**AVAILABLE DATA**
((
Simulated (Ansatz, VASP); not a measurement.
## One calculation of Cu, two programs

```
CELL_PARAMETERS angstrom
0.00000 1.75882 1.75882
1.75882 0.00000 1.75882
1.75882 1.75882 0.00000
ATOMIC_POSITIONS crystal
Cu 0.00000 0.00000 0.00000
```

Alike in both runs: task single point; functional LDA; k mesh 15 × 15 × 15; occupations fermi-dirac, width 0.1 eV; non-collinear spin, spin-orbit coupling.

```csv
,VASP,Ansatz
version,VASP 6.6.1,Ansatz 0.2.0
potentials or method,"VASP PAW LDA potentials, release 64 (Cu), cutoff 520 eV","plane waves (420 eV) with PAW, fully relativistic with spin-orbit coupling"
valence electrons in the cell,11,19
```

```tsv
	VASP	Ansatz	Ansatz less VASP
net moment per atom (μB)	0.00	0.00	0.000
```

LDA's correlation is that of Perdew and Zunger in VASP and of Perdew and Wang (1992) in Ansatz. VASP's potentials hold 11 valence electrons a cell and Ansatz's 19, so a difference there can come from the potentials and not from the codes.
))

**WORK ITEM**
Return each line above exactly as it appears.

**ANSWER AREA**
Simulated (Ansatz, VASP); not a measurement.
## One calculation of Cu, two programs

```
CELL_PARAMETERS angstrom
0.00000 1.75882 1.75882
1.75882 0.00000 1.75882
1.75882 1.75882 0.00000
ATOMIC_POSITIONS crystal
Cu 0.00000 0.00000 0.00000
```

Alike in both runs: task single point; functional LDA; k mesh 15 × 15 × 15; occupations fermi-dirac, width 0.1 eV; non-collinear spin, spin-orbit coupling.

```csv
,VASP,Ansatz
version,VASP 6.6.1,Ansatz 0.2.0
potentials or method,"VASP PAW LDA potentials, release 64 (Cu), cutoff 520 eV","plane waves (420 eV) with PAW, fully relativistic with spin-orbit coupling"
valence electrons in the cell,11,19
```

```tsv
	VASP	Ansatz	Ansatz less VASP
net moment per atom (μB)	0.00	0.00	0.000
```

LDA's correlation is that of Perdew and Zunger in VASP and of Perdew and Wang (1992) in Ansatz. VASP's potentials hold 11 valence electrons a cell and Ansatz's 19, so a difference there can come from the potentials and not from the codes.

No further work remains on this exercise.